# DATA UNDER STUDY
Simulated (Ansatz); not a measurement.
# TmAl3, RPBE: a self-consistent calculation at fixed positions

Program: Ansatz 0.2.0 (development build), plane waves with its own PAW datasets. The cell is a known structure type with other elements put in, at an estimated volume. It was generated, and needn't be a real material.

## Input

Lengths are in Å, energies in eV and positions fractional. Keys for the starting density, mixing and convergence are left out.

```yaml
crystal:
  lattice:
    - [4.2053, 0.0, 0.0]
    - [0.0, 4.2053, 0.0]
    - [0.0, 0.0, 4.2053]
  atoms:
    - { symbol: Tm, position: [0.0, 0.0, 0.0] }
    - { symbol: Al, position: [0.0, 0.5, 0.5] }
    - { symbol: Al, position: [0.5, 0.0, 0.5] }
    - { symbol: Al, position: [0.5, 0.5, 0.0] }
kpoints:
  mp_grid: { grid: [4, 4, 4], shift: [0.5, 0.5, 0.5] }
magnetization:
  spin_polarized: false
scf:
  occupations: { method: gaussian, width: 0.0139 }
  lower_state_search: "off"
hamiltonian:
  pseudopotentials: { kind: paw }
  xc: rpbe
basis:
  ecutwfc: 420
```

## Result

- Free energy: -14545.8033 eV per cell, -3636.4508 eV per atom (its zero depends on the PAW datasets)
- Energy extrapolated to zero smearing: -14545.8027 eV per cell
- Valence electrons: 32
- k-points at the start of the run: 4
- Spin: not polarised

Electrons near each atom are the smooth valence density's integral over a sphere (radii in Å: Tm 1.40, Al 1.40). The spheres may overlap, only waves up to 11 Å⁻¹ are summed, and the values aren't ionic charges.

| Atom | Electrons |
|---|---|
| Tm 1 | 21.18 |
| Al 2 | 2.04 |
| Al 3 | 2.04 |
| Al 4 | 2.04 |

# ASSIGNMENT
What you give back must be the stretch above, starting at the line with "- Free energy: -14545.8033" and ending at the line with "Al 3 | 2.04 |", copied exactly.

# ANSWER SPACE
- Free energy: -14545.8033 eV per cell, -3636.4508 eV per atom (its zero depends on the PAW datasets)
- Energy extrapolated to zero smearing: -14545.8027 eV per cell
- Valence electrons: 32
- k-points at the start of the run: 4
- Spin: not polarised

Electrons near each atom are the smooth valence density's integral over a sphere (radii in Å: Tm 1.40, Al 1.40). The spheres may overlap, only waves up to 11 Å⁻¹ are summed, and the values aren't ionic charges.

| Atom | Electrons |
|---|---|
| Tm 1 | 21.18 |
| Al 2 | 2.04 |
| Al 3 | 2.04 |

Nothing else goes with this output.